_ _ _

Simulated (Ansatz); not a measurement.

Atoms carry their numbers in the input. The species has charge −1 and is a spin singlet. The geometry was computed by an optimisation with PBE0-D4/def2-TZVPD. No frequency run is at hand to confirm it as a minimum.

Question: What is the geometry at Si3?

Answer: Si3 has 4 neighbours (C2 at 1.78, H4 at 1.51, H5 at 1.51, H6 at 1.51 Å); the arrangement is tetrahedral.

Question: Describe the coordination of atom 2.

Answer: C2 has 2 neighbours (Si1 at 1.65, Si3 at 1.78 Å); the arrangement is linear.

_ _ _

*Exercise*. Having read the records above, print them out again exactly.

*Written solution*.
Simulated (Ansatz); not a measurement.

Atoms carry their numbers in the input. The species has charge −1 and is a spin singlet. The geometry was computed by an optimisation with PBE0-D4/def2-TZVPD. No frequency run is at hand to confirm it as a minimum.

Question: What is the geometry at Si3?

Answer: Si3 has 4 neighbours (C2 at 1.78, H4 at 1.51, H5 at 1.51, H6 at 1.51 Å); the arrangement is tetrahedral.

Question: Describe the coordination of atom 2.

Answer: C2 has 2 neighbours (Si1 at 1.65, Si3 at 1.78 Å); the arrangement is linear.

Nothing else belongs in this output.